When you find the line with "(cyclo-(SiH2)5), run twice**" among the records below, reproduce it and each line after it exactly, ending with the line with "H10Si5 has 15".

GIVEN RECORDS Block Start
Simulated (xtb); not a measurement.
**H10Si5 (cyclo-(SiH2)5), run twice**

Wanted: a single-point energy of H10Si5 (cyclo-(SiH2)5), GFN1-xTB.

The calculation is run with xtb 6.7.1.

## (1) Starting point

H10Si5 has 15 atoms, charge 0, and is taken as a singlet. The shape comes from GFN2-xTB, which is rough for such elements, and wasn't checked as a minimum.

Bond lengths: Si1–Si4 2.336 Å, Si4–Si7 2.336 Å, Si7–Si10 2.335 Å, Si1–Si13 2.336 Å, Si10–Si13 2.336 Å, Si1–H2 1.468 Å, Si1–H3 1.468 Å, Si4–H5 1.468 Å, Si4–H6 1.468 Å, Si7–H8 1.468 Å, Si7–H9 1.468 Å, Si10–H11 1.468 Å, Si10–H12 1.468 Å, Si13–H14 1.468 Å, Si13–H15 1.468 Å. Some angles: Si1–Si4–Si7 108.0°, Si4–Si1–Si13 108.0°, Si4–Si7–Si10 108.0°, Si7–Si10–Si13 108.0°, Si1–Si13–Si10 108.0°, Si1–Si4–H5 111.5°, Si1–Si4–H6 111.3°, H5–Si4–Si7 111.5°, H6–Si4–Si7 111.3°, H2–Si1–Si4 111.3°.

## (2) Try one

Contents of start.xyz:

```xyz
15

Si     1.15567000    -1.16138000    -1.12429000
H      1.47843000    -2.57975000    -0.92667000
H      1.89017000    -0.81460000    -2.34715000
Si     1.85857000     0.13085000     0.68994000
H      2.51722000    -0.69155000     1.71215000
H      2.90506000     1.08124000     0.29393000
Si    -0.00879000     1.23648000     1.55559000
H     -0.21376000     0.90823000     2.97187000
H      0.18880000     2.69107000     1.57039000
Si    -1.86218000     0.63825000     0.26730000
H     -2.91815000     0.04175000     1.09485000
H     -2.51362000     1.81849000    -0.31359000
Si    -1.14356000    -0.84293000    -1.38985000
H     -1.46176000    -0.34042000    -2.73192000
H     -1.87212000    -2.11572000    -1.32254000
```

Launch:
GIVEN RECORDS Block End

● **WRITTEN ANSWER**
**H10Si5 (cyclo-(SiH2)5), run twice**

Wanted: a single-point energy of H10Si5 (cyclo-(SiH2)5), GFN1-xTB.

The calculation is run with xtb 6.7.1.

## (1) Starting point

H10Si5 has 15 atoms, charge 0, and is taken as a singlet. The shape comes from GFN2-xTB, which is rough for such elements, and wasn't checked as a minimum.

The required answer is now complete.